> Activity:
Give back exactly the first lines of the entries below, through the line with "System: Aluminum, 1".

> Extracted data:
*** Block opens ***

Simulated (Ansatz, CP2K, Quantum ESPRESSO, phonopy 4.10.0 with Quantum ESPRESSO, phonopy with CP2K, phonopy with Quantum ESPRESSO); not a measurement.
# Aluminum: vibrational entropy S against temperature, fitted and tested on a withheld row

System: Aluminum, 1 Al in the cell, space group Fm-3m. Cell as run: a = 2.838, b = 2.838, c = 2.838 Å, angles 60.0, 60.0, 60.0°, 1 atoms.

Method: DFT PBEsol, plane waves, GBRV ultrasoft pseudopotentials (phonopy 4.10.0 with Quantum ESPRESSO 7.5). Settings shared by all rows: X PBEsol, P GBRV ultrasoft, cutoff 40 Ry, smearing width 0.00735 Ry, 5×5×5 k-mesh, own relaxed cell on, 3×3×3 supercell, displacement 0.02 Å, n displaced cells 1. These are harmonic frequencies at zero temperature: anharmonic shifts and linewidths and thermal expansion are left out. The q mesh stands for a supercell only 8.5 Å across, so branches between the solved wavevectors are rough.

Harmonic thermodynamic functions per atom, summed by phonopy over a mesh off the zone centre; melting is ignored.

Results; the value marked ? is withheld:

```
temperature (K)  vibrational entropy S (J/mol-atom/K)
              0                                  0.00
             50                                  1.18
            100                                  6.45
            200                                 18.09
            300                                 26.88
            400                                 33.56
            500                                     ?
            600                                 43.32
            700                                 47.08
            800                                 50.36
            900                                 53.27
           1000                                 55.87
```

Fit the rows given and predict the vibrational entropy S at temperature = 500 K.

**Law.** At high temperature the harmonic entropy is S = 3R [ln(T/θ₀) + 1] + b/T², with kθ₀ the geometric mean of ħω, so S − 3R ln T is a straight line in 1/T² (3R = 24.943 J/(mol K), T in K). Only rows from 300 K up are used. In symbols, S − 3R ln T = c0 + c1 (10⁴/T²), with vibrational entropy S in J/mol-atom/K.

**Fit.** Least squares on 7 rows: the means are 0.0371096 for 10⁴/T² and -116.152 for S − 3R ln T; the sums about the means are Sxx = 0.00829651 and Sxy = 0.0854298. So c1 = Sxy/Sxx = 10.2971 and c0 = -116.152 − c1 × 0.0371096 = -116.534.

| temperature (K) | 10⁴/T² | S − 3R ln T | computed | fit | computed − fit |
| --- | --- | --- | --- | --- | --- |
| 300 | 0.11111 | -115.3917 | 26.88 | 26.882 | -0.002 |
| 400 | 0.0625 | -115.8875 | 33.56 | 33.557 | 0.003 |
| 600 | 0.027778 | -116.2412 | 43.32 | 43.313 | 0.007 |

*** Block closes ***

> Your response:
Simulated (Ansatz, CP2K, Quantum ESPRESSO, phonopy 4.10.0 with Quantum ESPRESSO, phonopy with CP2K, phonopy with Quantum ESPRESSO); not a measurement.
# Aluminum: vibrational entropy S against temperature, fitted and tested on a withheld row

System: Aluminum, 1 Al in the cell, space group Fm-3m. Cell as run: a = 2.838, b = 2.838, c = 2.838 Å, angles 60.0, 60.0, 60.0°, 1 atoms.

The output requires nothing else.